### Work task
Return the records below character for character.

### Dataset
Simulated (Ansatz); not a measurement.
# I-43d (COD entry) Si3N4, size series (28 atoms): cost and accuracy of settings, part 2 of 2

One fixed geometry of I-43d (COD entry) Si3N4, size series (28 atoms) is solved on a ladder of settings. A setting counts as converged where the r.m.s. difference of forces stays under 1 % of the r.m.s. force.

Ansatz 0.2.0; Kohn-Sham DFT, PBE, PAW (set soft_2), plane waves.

### Task result
Simulated (Ansatz); not a measurement.
# I-43d (COD entry) Si3N4, size series (28 atoms): cost and accuracy of settings, part 2 of 2

One fixed geometry of I-43d (COD entry) Si3N4, size series (28 atoms) is solved on a ladder of settings. A setting counts as converged where the r.m.s. difference of forces stays under 1 % of the r.m.s. force.

Ansatz 0.2.0; Kohn-Sham DFT, PBE, PAW (set soft_2), plane waves.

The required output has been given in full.